Record set:
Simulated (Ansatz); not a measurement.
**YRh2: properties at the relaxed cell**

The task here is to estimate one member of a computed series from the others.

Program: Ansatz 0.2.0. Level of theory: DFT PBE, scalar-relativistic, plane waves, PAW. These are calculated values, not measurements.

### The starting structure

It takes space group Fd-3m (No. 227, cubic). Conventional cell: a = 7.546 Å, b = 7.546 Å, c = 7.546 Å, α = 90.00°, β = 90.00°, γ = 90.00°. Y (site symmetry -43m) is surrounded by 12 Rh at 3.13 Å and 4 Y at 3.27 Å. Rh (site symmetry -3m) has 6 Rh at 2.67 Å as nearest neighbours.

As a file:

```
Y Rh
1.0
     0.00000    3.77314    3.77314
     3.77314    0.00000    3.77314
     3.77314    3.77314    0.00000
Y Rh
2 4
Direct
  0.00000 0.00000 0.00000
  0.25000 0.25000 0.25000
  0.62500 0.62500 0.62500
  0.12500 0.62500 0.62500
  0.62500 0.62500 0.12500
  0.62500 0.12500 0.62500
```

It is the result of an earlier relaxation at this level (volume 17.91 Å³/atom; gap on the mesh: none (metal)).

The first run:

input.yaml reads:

Brief: Print the lines above, unchanged, from the start of the records to the line with "### The starting structure", including that final line.

Task output:
Simulated (Ansatz); not a measurement.
**YRh2: properties at the relaxed cell**

The task here is to estimate one member of a computed series from the others.

Program: Ansatz 0.2.0. Level of theory: DFT PBE, scalar-relativistic, plane waves, PAW. These are calculated values, not measurements.

### The starting structure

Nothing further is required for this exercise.